**Activity:** Given the records below, transcribe each of them exactly.

.....

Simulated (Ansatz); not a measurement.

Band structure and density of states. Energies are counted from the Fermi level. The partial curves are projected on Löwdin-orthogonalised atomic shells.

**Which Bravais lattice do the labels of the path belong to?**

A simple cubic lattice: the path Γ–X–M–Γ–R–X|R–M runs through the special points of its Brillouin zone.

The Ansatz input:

.....

**Exercise solution:**
Simulated (Ansatz); not a measurement.

Band structure and density of states. Energies are counted from the Fermi level. The partial curves are projected on Löwdin-orthogonalised atomic shells.

**Which Bravais lattice do the labels of the path belong to?**

A simple cubic lattice: the path Γ–X–M–Γ–R–X|R–M runs through the special points of its Brillouin zone.

The Ansatz input:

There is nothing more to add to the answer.